§ **WORK REQUEST**
Up to and including the line with "520 | 420 |", please reproduce the lines below exactly, beginning with the first.

§ **SUPPLIED ENTRIES**
※ ※ ※

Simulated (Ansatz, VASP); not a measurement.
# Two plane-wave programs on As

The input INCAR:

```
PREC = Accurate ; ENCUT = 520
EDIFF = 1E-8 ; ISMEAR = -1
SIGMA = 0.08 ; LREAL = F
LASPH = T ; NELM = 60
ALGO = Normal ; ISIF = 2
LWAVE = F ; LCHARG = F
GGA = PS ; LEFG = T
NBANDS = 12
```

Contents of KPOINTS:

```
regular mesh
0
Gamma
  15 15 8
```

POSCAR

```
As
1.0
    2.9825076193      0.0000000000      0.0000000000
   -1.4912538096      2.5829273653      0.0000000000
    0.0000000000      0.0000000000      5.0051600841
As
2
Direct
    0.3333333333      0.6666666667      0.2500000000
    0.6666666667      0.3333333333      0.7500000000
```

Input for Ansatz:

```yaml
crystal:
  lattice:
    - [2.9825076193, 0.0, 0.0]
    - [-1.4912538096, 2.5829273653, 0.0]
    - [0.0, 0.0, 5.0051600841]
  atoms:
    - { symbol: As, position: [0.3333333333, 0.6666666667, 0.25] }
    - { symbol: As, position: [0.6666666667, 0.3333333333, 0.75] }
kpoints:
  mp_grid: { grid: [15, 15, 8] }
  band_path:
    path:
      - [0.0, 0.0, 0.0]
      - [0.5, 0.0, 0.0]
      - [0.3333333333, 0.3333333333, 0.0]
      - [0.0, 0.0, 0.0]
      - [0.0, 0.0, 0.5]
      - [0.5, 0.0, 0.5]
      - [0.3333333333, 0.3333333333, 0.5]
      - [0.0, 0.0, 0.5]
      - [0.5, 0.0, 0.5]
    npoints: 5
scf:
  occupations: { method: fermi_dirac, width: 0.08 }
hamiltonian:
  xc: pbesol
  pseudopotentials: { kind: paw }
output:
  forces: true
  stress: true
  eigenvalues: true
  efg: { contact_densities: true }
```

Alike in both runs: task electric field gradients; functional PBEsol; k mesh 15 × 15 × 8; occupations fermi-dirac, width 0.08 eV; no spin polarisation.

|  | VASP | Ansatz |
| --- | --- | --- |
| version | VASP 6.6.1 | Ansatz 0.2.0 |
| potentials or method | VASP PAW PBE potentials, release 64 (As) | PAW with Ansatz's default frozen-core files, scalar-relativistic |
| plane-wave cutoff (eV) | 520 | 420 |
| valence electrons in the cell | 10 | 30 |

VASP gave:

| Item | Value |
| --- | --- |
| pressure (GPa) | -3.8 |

※ ※ ※

§ **EXERCISE RESPONSE**
Simulated (Ansatz, VASP); not a measurement.
# Two plane-wave programs on As

The input INCAR:

```
PREC = Accurate ; ENCUT = 520
EDIFF = 1E-8 ; ISMEAR = -1
SIGMA = 0.08 ; LREAL = F
LASPH = T ; NELM = 60
ALGO = Normal ; ISIF = 2
LWAVE = F ; LCHARG = F
GGA = PS ; LEFG = T
NBANDS = 12
```

Contents of KPOINTS:

```
regular mesh
0
Gamma
  15 15 8
```

POSCAR

```
As
1.0
    2.9825076193      0.0000000000      0.0000000000
   -1.4912538096      2.5829273653      0.0000000000
    0.0000000000      0.0000000000      5.0051600841
As
2
Direct
    0.3333333333      0.6666666667      0.2500000000
    0.6666666667      0.3333333333      0.7500000000
```

Input for Ansatz:

```yaml
crystal:
  lattice:
    - [2.9825076193, 0.0, 0.0]
    - [-1.4912538096, 2.5829273653, 0.0]
    - [0.0, 0.0, 5.0051600841]
  atoms:
    - { symbol: As, position: [0.3333333333, 0.6666666667, 0.25] }
    - { symbol: As, position: [0.6666666667, 0.3333333333, 0.75] }
kpoints:
  mp_grid: { grid: [15, 15, 8] }
  band_path:
    path:
      - [0.0, 0.0, 0.0]
      - [0.5, 0.0, 0.0]
      - [0.3333333333, 0.3333333333, 0.0]
      - [0.0, 0.0, 0.0]
      - [0.0, 0.0, 0.5]
      - [0.5, 0.0, 0.5]
      - [0.3333333333, 0.3333333333, 0.5]
      - [0.0, 0.0, 0.5]
      - [0.5, 0.0, 0.5]
    npoints: 5
scf:
  occupations: { method: fermi_dirac, width: 0.08 }
hamiltonian:
  xc: pbesol
  pseudopotentials: { kind: paw }
output:
  forces: true
  stress: true
  eigenvalues: true
  efg: { contact_densities: true }
```

Alike in both runs: task electric field gradients; functional PBEsol; k mesh 15 × 15 × 8; occupations fermi-dirac, width 0.08 eV; no spin polarisation.

|  | VASP | Ansatz |
| --- | --- | --- |
| version | VASP 6.6.1 | Ansatz 0.2.0 |
| potentials or method | VASP PAW PBE potentials, release 64 (As) | PAW with Ansatz's default frozen-core files, scalar-relativistic |
| plane-wave cutoff (eV) | 520 | 420 |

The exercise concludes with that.